■ **Assigned task**
For this exercise, repeat the listing below from its first line through the line containing "The values are", exactly as written.

■ **Dataset excerpts**
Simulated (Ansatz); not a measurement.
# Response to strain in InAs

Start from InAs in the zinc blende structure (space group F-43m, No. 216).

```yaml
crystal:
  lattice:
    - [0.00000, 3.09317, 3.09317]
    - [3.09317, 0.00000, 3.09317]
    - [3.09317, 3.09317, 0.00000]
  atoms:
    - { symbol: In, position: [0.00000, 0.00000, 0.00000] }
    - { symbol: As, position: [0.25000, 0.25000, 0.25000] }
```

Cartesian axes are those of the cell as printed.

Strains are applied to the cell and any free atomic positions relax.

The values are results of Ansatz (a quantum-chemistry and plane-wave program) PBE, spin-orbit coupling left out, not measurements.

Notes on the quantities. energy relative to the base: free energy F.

■ **Reply**
Simulated (Ansatz); not a measurement.
# Response to strain in InAs

Start from InAs in the zinc blende structure (space group F-43m, No. 216).

```yaml
crystal:
  lattice:
    - [0.00000, 3.09317, 3.09317]
    - [3.09317, 0.00000, 3.09317]
    - [3.09317, 3.09317, 0.00000]
  atoms:
    - { symbol: In, position: [0.00000, 0.00000, 0.00000] }
    - { symbol: As, position: [0.25000, 0.25000, 0.25000] }
```

Cartesian axes are those of the cell as printed.

Strains are applied to the cell and any free atomic positions relax.

The values are results of Ansatz (a quantum-chemistry and plane-wave program) PBE, spin-orbit coupling left out, not measurements.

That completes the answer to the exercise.